Supplied records Start Marker

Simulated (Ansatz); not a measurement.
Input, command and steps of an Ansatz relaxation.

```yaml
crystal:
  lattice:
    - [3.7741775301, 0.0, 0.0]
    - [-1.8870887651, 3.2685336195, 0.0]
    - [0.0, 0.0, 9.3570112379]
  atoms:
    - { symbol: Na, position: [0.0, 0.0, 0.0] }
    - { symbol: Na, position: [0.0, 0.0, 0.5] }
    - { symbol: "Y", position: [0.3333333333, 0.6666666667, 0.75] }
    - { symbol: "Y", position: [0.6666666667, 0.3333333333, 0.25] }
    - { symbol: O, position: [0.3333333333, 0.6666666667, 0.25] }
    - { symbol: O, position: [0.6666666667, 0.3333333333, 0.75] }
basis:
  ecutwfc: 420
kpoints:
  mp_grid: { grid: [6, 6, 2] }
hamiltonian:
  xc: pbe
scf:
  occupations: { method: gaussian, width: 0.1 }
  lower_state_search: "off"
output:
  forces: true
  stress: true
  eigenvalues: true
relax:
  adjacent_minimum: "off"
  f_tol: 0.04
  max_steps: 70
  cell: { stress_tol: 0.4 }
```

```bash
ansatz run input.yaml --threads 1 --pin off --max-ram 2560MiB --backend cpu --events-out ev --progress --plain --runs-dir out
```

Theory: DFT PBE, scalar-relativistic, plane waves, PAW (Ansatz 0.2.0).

Supplied records End Marker

Assignment: Repeat, word for word, every line above.

Task response:
Simulated (Ansatz); not a measurement.
Input, command and steps of an Ansatz relaxation.

```yaml
crystal:
  lattice:
    - [3.7741775301, 0.0, 0.0]
    - [-1.8870887651, 3.2685336195, 0.0]
    - [0.0, 0.0, 9.3570112379]
  atoms:
    - { symbol: Na, position: [0.0, 0.0, 0.0] }
    - { symbol: Na, position: [0.0, 0.0, 0.5] }
    - { symbol: "Y", position: [0.3333333333, 0.6666666667, 0.75] }
    - { symbol: "Y", position: [0.6666666667, 0.3333333333, 0.25] }
    - { symbol: O, position: [0.3333333333, 0.6666666667, 0.25] }
    - { symbol: O, position: [0.6666666667, 0.3333333333, 0.75] }
basis:
  ecutwfc: 420
kpoints:
  mp_grid: { grid: [6, 6, 2] }
hamiltonian:
  xc: pbe
scf:
  occupations: { method: gaussian, width: 0.1 }
  lower_state_search: "off"
output:
  forces: true
  stress: true
  eigenvalues: true
relax:
  adjacent_minimum: "off"
  f_tol: 0.04
  max_steps: 70
  cell: { stress_tol: 0.4 }
```

```bash
ansatz run input.yaml --threads 1 --pin off --max-ram 2560MiB --backend cpu --events-out ev --progress --plain --runs-dir out
```

Theory: DFT PBE, scalar-relativistic, plane waves, PAW (Ansatz 0.2.0).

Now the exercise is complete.